■ Assigned task: Could you set down exactly the lines of the data below, starting at the one that holds "Lengths are in" and ending at the one that holds "- Spin: spinor wavefunctions", both included, and only those?

■ Recorded data:
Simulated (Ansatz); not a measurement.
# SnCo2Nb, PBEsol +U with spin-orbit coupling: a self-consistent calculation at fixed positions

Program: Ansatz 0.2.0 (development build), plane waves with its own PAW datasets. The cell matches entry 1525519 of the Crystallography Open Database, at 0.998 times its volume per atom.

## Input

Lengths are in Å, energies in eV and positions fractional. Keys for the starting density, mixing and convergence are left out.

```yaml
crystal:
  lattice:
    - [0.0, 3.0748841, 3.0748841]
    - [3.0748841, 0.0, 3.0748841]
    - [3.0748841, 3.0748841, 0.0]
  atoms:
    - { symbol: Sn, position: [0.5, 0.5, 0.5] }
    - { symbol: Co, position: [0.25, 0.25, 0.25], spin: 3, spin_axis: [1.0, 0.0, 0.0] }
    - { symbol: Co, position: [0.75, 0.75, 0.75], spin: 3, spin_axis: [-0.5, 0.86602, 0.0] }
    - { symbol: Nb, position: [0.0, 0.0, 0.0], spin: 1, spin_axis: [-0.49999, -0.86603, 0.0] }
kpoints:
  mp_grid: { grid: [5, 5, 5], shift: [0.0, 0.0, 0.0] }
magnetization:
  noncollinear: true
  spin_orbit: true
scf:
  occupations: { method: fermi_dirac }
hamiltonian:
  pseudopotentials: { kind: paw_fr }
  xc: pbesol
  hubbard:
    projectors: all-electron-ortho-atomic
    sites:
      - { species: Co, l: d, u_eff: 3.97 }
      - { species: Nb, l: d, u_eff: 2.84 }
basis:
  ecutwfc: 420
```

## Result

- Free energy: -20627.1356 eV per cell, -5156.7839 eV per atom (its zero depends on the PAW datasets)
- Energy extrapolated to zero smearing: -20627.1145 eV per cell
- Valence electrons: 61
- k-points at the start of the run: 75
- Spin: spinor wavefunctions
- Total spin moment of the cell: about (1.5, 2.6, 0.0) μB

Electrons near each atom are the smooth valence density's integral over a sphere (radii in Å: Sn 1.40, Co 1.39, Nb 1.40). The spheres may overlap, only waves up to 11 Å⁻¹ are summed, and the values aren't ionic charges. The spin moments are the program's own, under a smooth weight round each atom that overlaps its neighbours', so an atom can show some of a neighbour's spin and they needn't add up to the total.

■ Task output:
Lengths are in Å, energies in eV and positions fractional. Keys for the starting density, mixing and convergence are left out.

```yaml
crystal:
  lattice:
    - [0.0, 3.0748841, 3.0748841]
    - [3.0748841, 0.0, 3.0748841]
    - [3.0748841, 3.0748841, 0.0]
  atoms:
    - { symbol: Sn, position: [0.5, 0.5, 0.5] }
    - { symbol: Co, position: [0.25, 0.25, 0.25], spin: 3, spin_axis: [1.0, 0.0, 0.0] }
    - { symbol: Co, position: [0.75, 0.75, 0.75], spin: 3, spin_axis: [-0.5, 0.86602, 0.0] }
    - { symbol: Nb, position: [0.0, 0.0, 0.0], spin: 1, spin_axis: [-0.49999, -0.86603, 0.0] }
kpoints:
  mp_grid: { grid: [5, 5, 5], shift: [0.0, 0.0, 0.0] }
magnetization:
  noncollinear: true
  spin_orbit: true
scf:
  occupations: { method: fermi_dirac }
hamiltonian:
  pseudopotentials: { kind: paw_fr }
  xc: pbesol
  hubbard:
    projectors: all-electron-ortho-atomic
    sites:
      - { species: Co, l: d, u_eff: 3.97 }
      - { species: Nb, l: d, u_eff: 2.84 }
basis:
  ecutwfc: 420
```

## Result

- Free energy: -20627.1356 eV per cell, -5156.7839 eV per atom (its zero depends on the PAW datasets)
- Energy extrapolated to zero smearing: -20627.1145 eV per cell
- Valence electrons: 61
- k-points at the start of the run: 75
- Spin: spinor wavefunctions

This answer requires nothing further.